[WORK INSTRUCTION] Going from the top of the data below, give again each line through the one containing "Constants: k_B = 8.617333262e-05 eV/K.", both ends kept.

[SUPPLIED INFORMATION — start]
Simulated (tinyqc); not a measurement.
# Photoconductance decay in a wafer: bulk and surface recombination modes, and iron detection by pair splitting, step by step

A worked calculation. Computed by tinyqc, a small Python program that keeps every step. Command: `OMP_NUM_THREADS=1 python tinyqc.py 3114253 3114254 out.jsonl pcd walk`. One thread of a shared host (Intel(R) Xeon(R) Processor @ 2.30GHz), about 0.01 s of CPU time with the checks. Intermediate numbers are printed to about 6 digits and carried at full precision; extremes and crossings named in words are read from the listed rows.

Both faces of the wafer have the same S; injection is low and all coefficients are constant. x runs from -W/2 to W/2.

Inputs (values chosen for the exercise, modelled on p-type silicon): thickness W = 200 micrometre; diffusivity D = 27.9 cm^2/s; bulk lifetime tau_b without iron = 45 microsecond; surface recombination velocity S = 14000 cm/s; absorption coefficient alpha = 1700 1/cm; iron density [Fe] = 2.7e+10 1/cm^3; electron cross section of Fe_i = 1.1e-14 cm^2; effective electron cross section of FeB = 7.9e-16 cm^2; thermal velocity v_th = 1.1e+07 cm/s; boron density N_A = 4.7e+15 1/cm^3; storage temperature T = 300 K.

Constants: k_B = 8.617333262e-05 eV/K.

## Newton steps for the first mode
[SUPPLIED INFORMATION — finish]

[EXERCISE SOLUTION]
Simulated (tinyqc); not a measurement.
# Photoconductance decay in a wafer: bulk and surface recombination modes, and iron detection by pair splitting, step by step

A worked calculation. Computed by tinyqc, a small Python program that keeps every step. Command: `OMP_NUM_THREADS=1 python tinyqc.py 3114253 3114254 out.jsonl pcd walk`. One thread of a shared host (Intel(R) Xeon(R) Processor @ 2.30GHz), about 0.01 s of CPU time with the checks. Intermediate numbers are printed to about 6 digits and carried at full precision; extremes and crossings named in words are read from the listed rows.

Both faces of the wafer have the same S; injection is low and all coefficients are constant. x runs from -W/2 to W/2.

Inputs (values chosen for the exercise, modelled on p-type silicon): thickness W = 200 micrometre; diffusivity D = 27.9 cm^2/s; bulk lifetime tau_b without iron = 45 microsecond; surface recombination velocity S = 14000 cm/s; absorption coefficient alpha = 1700 1/cm; iron density [Fe] = 2.7e+10 1/cm^3; electron cross section of Fe_i = 1.1e-14 cm^2; effective electron cross section of FeB = 7.9e-16 cm^2; thermal velocity v_th = 1.1e+07 cm/s; boron density N_A = 4.7e+15 1/cm^3; storage temperature T = 300 K.

Constants: k_B = 8.617333262e-05 eV/K.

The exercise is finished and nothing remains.